EXTRACTED RECORDS below:
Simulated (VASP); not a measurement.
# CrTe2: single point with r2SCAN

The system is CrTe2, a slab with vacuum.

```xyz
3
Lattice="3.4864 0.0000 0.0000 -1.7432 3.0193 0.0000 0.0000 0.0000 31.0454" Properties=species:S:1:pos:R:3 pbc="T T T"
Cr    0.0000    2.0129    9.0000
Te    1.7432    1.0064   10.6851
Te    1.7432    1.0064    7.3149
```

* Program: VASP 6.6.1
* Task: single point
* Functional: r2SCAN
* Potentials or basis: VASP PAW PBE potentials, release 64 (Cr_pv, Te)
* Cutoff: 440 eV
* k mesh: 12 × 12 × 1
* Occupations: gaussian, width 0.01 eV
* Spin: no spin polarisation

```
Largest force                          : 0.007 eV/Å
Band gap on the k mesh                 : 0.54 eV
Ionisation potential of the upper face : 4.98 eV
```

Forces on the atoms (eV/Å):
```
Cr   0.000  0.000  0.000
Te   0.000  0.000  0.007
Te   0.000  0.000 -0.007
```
End of EXTRACTED RECORDS.

* TASK ITEM
Set down, exactly as written, each line of the data from its opening line through the one containing "Task: single point". Output nothing more.

* YOUR SOLUTION
Simulated (VASP); not a measurement.
# CrTe2: single point with r2SCAN

The system is CrTe2, a slab with vacuum.

```xyz
3
Lattice="3.4864 0.0000 0.0000 -1.7432 3.0193 0.0000 0.0000 0.0000 31.0454" Properties=species:S:1:pos:R:3 pbc="T T T"
Cr    0.0000    2.0129    9.0000
Te    1.7432    1.0064   10.6851
Te    1.7432    1.0064    7.3149
```

* Program: VASP 6.6.1
* Task: single point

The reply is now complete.